§

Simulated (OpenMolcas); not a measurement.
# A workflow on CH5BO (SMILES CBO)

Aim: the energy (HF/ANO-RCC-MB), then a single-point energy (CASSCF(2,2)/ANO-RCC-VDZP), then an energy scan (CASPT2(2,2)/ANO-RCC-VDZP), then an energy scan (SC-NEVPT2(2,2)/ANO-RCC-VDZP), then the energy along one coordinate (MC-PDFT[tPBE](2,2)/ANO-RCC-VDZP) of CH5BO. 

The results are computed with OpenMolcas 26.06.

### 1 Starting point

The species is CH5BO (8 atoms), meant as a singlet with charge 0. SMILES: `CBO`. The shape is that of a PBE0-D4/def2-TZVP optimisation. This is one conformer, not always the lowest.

§

WORK ORDER —
Return the full listing. Leave every word as it stands.

EXERCISE RESPONSE —
Simulated (OpenMolcas); not a measurement.
# A workflow on CH5BO (SMILES CBO)

Aim: the energy (HF/ANO-RCC-MB), then a single-point energy (CASSCF(2,2)/ANO-RCC-VDZP), then an energy scan (CASPT2(2,2)/ANO-RCC-VDZP), then an energy scan (SC-NEVPT2(2,2)/ANO-RCC-VDZP), then the energy along one coordinate (MC-PDFT[tPBE](2,2)/ANO-RCC-VDZP) of CH5BO. 

The results are computed with OpenMolcas 26.06.

### 1 Starting point

The species is CH5BO (8 atoms), meant as a singlet with charge 0. SMILES: `CBO`. The shape is that of a PBE0-D4/def2-TZVP optimisation. This is one conformer, not always the lowest.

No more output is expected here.